Work task: Repeat word for word every line of the data below, from the first through the line containing "It takes space", and stop there.

Information provided:
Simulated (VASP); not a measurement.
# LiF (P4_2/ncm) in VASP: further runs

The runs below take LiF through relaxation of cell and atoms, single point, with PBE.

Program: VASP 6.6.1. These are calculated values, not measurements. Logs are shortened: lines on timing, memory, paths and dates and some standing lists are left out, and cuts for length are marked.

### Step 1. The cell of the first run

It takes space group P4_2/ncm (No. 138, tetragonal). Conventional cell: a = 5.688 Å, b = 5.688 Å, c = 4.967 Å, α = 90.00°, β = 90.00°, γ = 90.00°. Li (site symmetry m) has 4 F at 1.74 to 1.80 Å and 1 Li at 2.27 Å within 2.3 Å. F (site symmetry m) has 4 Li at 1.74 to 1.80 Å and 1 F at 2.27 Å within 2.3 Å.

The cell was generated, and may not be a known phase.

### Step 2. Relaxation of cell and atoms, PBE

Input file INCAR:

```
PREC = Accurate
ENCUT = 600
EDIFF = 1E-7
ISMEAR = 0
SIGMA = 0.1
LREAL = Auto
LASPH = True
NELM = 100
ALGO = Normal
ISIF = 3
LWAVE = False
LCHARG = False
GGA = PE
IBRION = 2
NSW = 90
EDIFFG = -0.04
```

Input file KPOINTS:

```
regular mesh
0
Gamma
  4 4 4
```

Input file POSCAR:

Exercise solution:
Simulated (VASP); not a measurement.
# LiF (P4_2/ncm) in VASP: further runs

The runs below take LiF through relaxation of cell and atoms, single point, with PBE.

Program: VASP 6.6.1. These are calculated values, not measurements. Logs are shortened: lines on timing, memory, paths and dates and some standing lists are left out, and cuts for length are marked.

### Step 1. The cell of the first run

It takes space group P4_2/ncm (No. 138, tetragonal). Conventional cell: a = 5.688 Å, b = 5.688 Å, c = 4.967 Å, α = 90.00°, β = 90.00°, γ = 90.00°. Li (site symmetry m) has 4 F at 1.74 to 1.80 Å and 1 Li at 2.27 Å within 2.3 Å. F (site symmetry m) has 4 Li at 1.74 to 1.80 Å and 1 F at 2.27 Å within 2.3 Å.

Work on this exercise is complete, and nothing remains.